● Listed records:

*** Begin section ***

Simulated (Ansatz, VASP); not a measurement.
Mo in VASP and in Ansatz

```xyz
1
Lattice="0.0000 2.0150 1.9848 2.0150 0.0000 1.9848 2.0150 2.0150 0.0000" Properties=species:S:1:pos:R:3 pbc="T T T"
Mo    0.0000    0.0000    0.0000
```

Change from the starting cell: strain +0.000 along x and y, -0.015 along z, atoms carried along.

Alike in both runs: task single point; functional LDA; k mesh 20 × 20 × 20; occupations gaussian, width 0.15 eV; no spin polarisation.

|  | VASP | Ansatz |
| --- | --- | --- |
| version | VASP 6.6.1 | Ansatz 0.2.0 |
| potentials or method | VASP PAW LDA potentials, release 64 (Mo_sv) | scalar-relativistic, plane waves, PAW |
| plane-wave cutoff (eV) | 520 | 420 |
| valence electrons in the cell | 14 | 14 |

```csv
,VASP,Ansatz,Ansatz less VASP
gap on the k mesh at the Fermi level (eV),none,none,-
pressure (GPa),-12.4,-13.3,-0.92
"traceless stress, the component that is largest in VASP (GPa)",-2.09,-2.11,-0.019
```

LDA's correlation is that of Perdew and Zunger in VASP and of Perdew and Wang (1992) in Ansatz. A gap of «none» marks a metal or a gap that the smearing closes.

*** End section ***

● Work request:
Using the material above, quote the first line and each line after it, stopping at and including the line that holds "Change from the".

● Task result:
Simulated (Ansatz, VASP); not a measurement.
Mo in VASP and in Ansatz

```xyz
1
Lattice="0.0000 2.0150 1.9848 2.0150 0.0000 1.9848 2.0150 2.0150 0.0000" Properties=species:S:1:pos:R:3 pbc="T T T"
Mo    0.0000    0.0000    0.0000
```

Change from the starting cell: strain +0.000 along x and y, -0.015 along z, atoms carried along.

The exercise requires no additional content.